**Work item:** Write out, unaltered, each line from the top of the records below down to the line where "A search for" appears, that line included.

**Data to examine:**
----------------------------------------
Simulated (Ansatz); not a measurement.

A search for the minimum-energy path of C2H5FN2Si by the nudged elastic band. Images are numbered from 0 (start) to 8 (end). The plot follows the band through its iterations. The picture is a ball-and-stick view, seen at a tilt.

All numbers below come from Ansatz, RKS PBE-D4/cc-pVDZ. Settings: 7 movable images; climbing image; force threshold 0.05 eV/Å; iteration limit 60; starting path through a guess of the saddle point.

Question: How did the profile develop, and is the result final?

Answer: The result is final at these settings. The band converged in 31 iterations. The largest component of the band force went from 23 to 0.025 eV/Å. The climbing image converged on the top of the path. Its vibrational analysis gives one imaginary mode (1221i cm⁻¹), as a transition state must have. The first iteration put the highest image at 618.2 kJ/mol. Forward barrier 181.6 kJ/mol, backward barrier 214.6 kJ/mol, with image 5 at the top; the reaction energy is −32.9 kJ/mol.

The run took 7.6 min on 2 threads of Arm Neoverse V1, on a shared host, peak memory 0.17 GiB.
----------------------------------------

**Task answer:**
Simulated (Ansatz); not a measurement.

A search for the minimum-energy path of C2H5FN2Si by the nudged elastic band. Images are numbered from 0 (start) to 8 (end). The plot follows the band through its iterations. The picture is a ball-and-stick view, seen at a tilt.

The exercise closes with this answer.